WORK TASK
Print the first line of the records below and every line after it, up to and including the line with "The starting density". Print nothing else.

MATERIAL PROVIDED
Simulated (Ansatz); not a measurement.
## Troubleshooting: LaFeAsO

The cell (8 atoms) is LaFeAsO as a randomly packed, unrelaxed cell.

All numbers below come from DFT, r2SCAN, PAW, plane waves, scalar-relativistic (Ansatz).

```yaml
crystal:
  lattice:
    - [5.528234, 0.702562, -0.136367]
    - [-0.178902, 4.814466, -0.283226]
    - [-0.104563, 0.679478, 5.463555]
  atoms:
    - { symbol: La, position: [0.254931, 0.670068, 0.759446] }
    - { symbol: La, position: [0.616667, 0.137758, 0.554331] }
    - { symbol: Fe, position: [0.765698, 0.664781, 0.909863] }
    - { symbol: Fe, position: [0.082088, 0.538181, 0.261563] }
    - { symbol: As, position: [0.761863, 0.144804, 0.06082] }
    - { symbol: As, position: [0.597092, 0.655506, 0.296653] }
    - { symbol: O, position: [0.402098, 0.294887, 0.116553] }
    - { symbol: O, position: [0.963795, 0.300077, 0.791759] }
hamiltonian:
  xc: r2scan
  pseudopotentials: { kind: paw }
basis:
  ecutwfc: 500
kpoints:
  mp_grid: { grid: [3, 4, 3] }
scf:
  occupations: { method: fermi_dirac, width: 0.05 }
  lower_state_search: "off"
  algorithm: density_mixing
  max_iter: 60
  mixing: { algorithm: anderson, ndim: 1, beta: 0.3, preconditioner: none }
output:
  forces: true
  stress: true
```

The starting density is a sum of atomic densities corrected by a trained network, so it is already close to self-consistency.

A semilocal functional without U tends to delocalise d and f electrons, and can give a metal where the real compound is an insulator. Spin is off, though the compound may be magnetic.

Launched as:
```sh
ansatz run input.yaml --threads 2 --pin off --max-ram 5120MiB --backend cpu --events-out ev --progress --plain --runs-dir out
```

ANSWER BOX
Simulated (Ansatz); not a measurement.
## Troubleshooting: LaFeAsO

The cell (8 atoms) is LaFeAsO as a randomly packed, unrelaxed cell.

All numbers below come from DFT, r2SCAN, PAW, plane waves, scalar-relativistic (Ansatz).

```yaml
crystal:
  lattice:
    - [5.528234, 0.702562, -0.136367]
    - [-0.178902, 4.814466, -0.283226]
    - [-0.104563, 0.679478, 5.463555]
  atoms:
    - { symbol: La, position: [0.254931, 0.670068, 0.759446] }
    - { symbol: La, position: [0.616667, 0.137758, 0.554331] }
    - { symbol: Fe, position: [0.765698, 0.664781, 0.909863] }
    - { symbol: Fe, position: [0.082088, 0.538181, 0.261563] }
    - { symbol: As, position: [0.761863, 0.144804, 0.06082] }
    - { symbol: As, position: [0.597092, 0.655506, 0.296653] }
    - { symbol: O, position: [0.402098, 0.294887, 0.116553] }
    - { symbol: O, position: [0.963795, 0.300077, 0.791759] }
hamiltonian:
  xc: r2scan
  pseudopotentials: { kind: paw }
basis:
  ecutwfc: 500
kpoints:
  mp_grid: { grid: [3, 4, 3] }
scf:
  occupations: { method: fermi_dirac, width: 0.05 }
  lower_state_search: "off"
  algorithm: density_mixing
  max_iter: 60
  mixing: { algorithm: anderson, ndim: 1, beta: 0.3, preconditioner: none }
output:
  forces: true
  stress: true
```

The starting density is a sum of atomic densities corrected by a trained network, so it is already close to self-consistency.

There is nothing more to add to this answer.